* WORK ORDER *
Exactly as given, transcribe each entry that follows.

*** Opening PROVIDED INFORMATION ***

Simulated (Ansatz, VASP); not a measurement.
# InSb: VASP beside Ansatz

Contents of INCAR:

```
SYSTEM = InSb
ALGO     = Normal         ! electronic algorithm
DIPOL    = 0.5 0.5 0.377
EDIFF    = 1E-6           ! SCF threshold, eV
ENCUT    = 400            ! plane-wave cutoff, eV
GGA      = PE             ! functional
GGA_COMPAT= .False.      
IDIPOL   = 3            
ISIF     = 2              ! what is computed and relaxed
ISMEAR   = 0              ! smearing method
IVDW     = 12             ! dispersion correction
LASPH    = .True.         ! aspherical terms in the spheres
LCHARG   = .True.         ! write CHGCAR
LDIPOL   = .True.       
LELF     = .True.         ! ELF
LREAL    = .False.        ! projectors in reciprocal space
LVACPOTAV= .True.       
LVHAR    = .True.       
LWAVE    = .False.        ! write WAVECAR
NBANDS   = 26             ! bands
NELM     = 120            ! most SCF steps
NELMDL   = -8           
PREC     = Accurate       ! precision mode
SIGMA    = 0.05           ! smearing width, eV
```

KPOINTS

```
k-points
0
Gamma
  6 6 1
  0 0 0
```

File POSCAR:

*** Closing PROVIDED INFORMATION ***

* WRITTEN SOLUTION *
Simulated (Ansatz, VASP); not a measurement.
# InSb: VASP beside Ansatz

Contents of INCAR:

```
SYSTEM = InSb
ALGO     = Normal         ! electronic algorithm
DIPOL    = 0.5 0.5 0.377
EDIFF    = 1E-6           ! SCF threshold, eV
ENCUT    = 400            ! plane-wave cutoff, eV
GGA      = PE             ! functional
GGA_COMPAT= .False.      
IDIPOL   = 3            
ISIF     = 2              ! what is computed and relaxed
ISMEAR   = 0              ! smearing method
IVDW     = 12             ! dispersion correction
LASPH    = .True.         ! aspherical terms in the spheres
LCHARG   = .True.         ! write CHGCAR
LDIPOL   = .True.       
LELF     = .True.         ! ELF
LREAL    = .False.        ! projectors in reciprocal space
LVACPOTAV= .True.       
LVHAR    = .True.       
LWAVE    = .False.        ! write WAVECAR
NBANDS   = 26             ! bands
NELM     = 120            ! most SCF steps
NELMDL   = -8           
PREC     = Accurate       ! precision mode
SIGMA    = 0.05           ! smearing width, eV
```

KPOINTS

```
k-points
0
Gamma
  6 6 1
  0 0 0
```

File POSCAR:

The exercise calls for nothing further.